--- START ---

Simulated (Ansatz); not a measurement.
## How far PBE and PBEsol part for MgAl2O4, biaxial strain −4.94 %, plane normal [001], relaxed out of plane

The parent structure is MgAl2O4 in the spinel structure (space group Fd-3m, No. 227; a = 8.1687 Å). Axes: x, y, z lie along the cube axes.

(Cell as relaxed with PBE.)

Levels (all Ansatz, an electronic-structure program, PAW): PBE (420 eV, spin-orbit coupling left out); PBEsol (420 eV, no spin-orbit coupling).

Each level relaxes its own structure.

--- END ---

An exact reproduction of the material above is required.

Simulated (Ansatz); not a measurement.
## How far PBE and PBEsol part for MgAl2O4, biaxial strain −4.94 %, plane normal [001], relaxed out of plane

The parent structure is MgAl2O4 in the spinel structure (space group Fd-3m, No. 227; a = 8.1687 Å). Axes: x, y, z lie along the cube axes.

(Cell as relaxed with PBE.)

Levels (all Ansatz, an electronic-structure program, PAW): PBE (420 eV, spin-orbit coupling left out); PBEsol (420 eV, no spin-orbit coupling).

Each level relaxes its own structure.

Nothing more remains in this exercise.